▸ **Brief**:
Reproduce all the data verbatim.

* * * * * * * * *

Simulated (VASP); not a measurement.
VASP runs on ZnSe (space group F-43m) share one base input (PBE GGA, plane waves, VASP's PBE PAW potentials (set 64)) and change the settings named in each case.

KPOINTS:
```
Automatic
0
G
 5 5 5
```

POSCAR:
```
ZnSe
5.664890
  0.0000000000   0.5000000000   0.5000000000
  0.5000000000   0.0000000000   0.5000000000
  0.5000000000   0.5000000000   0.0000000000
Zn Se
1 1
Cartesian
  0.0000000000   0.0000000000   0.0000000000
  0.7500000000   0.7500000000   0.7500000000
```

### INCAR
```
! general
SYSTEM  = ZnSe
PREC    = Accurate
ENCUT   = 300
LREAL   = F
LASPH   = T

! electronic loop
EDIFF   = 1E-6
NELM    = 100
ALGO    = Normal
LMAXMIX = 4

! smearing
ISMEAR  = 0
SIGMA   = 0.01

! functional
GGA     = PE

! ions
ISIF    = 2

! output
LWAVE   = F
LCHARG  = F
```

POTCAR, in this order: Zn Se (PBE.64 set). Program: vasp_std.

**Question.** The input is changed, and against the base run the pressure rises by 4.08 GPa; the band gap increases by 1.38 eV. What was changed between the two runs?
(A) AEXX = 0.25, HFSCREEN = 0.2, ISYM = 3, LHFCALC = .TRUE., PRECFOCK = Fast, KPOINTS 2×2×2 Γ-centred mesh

* * * * * * * * *

▸ **Exercise output**:
Simulated (VASP); not a measurement.
VASP runs on ZnSe (space group F-43m) share one base input (PBE GGA, plane waves, VASP's PBE PAW potentials (set 64)) and change the settings named in each case.

KPOINTS:
```
Automatic
0
G
 5 5 5
```

POSCAR:
```
ZnSe
5.664890
  0.0000000000   0.5000000000   0.5000000000
  0.5000000000   0.0000000000   0.5000000000
  0.5000000000   0.5000000000   0.0000000000
Zn Se
1 1
Cartesian
  0.0000000000   0.0000000000   0.0000000000
  0.7500000000   0.7500000000   0.7500000000
```

### INCAR
```
! general
SYSTEM  = ZnSe
PREC    = Accurate
ENCUT   = 300
LREAL   = F
LASPH   = T

! electronic loop
EDIFF   = 1E-6
NELM    = 100
ALGO    = Normal
LMAXMIX = 4

! smearing
ISMEAR  = 0
SIGMA   = 0.01

! functional
GGA     = PE

! ions
ISIF    = 2

! output
LWAVE   = F
LCHARG  = F
```

POTCAR, in this order: Zn Se (PBE.64 set). Program: vasp_std.

**Question.** The input is changed, and against the base run the pressure rises by 4.08 GPa; the band gap increases by 1.38 eV. What was changed between the two runs?
(A) AEXX = 0.25, HFSCREEN = 0.2, ISYM = 3, LHFCALC = .TRUE., PRECFOCK = Fast, KPOINTS 2×2×2 Γ-centred mesh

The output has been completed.